SUPPLIED DATA:
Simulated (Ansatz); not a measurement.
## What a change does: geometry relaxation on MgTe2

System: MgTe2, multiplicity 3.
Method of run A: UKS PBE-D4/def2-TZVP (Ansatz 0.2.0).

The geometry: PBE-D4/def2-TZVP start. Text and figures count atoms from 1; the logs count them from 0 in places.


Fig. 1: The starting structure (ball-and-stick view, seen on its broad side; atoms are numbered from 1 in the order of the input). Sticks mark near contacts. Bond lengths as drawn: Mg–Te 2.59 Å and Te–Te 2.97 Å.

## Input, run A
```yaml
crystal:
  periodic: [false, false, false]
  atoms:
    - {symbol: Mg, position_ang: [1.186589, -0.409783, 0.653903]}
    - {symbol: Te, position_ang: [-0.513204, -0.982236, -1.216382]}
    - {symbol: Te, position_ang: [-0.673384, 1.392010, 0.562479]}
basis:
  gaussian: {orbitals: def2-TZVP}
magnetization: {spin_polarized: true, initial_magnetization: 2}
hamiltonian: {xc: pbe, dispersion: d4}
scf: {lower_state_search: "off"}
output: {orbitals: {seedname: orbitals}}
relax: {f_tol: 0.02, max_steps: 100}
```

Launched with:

ASSIGNMENT:
The full data, repeated exactly, is the only acceptable output.

RESPONSE:
Simulated (Ansatz); not a measurement.
## What a change does: geometry relaxation on MgTe2

System: MgTe2, multiplicity 3.
Method of run A: UKS PBE-D4/def2-TZVP (Ansatz 0.2.0).

The geometry: PBE-D4/def2-TZVP start. Text and figures count atoms from 1; the logs count them from 0 in places.


Fig. 1: The starting structure (ball-and-stick view, seen on its broad side; atoms are numbered from 1 in the order of the input). Sticks mark near contacts. Bond lengths as drawn: Mg–Te 2.59 Å and Te–Te 2.97 Å.

## Input, run A
```yaml
crystal:
  periodic: [false, false, false]
  atoms:
    - {symbol: Mg, position_ang: [1.186589, -0.409783, 0.653903]}
    - {symbol: Te, position_ang: [-0.513204, -0.982236, -1.216382]}
    - {symbol: Te, position_ang: [-0.673384, 1.392010, 0.562479]}
basis:
  gaussian: {orbitals: def2-TZVP}
magnetization: {spin_polarized: true, initial_magnetization: 2}
hamiltonian: {xc: pbe, dispersion: d4}
scf: {lower_state_search: "off"}
output: {orbitals: {seedname: orbitals}}
relax: {f_tol: 0.02, max_steps: 100}
```

Launched with:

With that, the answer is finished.